▸ Action item: Please reproduce the listing in its entirety, exactly as shown.

▸ Excerpted data:
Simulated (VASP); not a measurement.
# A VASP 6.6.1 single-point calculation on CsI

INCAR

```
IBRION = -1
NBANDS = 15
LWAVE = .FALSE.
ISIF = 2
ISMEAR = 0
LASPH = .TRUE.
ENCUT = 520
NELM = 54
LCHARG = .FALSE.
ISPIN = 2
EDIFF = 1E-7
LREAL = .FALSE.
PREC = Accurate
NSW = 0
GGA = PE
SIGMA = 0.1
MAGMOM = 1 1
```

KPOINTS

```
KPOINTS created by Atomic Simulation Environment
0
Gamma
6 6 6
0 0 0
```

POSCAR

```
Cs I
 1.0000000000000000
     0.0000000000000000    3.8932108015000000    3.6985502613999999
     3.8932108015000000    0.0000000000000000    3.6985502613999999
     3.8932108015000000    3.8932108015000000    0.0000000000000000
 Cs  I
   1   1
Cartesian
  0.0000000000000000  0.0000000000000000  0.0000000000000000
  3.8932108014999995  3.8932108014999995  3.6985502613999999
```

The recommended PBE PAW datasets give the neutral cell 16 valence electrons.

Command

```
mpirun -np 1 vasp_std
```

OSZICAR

▸ Answer box:
Simulated (VASP); not a measurement.
# A VASP 6.6.1 single-point calculation on CsI

INCAR

```
IBRION = -1
NBANDS = 15
LWAVE = .FALSE.
ISIF = 2
ISMEAR = 0
LASPH = .TRUE.
ENCUT = 520
NELM = 54
LCHARG = .FALSE.
ISPIN = 2
EDIFF = 1E-7
LREAL = .FALSE.
PREC = Accurate
NSW = 0
GGA = PE
SIGMA = 0.1
MAGMOM = 1 1
```

KPOINTS

```
KPOINTS created by Atomic Simulation Environment
0
Gamma
6 6 6
0 0 0
```

POSCAR

```
Cs I
 1.0000000000000000
     0.0000000000000000    3.8932108015000000    3.6985502613999999
     3.8932108015000000    0.0000000000000000    3.6985502613999999
     3.8932108015000000    3.8932108015000000    0.0000000000000000
 Cs  I
   1   1
Cartesian
  0.0000000000000000  0.0000000000000000  0.0000000000000000
  3.8932108014999995  3.8932108014999995  3.6985502613999999
```

The recommended PBE PAW datasets give the neutral cell 16 valence electrons.

Command

```
mpirun -np 1 vasp_std
```

OSZICAR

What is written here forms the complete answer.